**BRIEF**
Print the records below word for word, beginning with the first line and ending once the line containing "seed | 441070 |" is printed.

%%
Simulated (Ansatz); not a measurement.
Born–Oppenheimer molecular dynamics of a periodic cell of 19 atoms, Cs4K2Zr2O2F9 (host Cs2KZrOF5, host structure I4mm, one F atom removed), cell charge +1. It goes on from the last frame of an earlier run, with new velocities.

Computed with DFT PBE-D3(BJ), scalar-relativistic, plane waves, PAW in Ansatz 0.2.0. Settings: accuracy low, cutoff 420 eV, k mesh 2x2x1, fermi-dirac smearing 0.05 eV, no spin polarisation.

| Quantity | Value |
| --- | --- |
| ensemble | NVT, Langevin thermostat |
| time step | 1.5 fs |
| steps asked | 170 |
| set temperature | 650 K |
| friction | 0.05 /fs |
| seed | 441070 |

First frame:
%%

**EXERCISE RESULT**
Simulated (Ansatz); not a measurement.
Born–Oppenheimer molecular dynamics of a periodic cell of 19 atoms, Cs4K2Zr2O2F9 (host Cs2KZrOF5, host structure I4mm, one F atom removed), cell charge +1. It goes on from the last frame of an earlier run, with new velocities.

Computed with DFT PBE-D3(BJ), scalar-relativistic, plane waves, PAW in Ansatz 0.2.0. Settings: accuracy low, cutoff 420 eV, k mesh 2x2x1, fermi-dirac smearing 0.05 eV, no spin polarisation.

| Quantity | Value |
| --- | --- |
| ensemble | NVT, Langevin thermostat |
| time step | 1.5 fs |
| steps asked | 170 |
| set temperature | 650 K |
| friction | 0.05 /fs |
| seed | 441070 |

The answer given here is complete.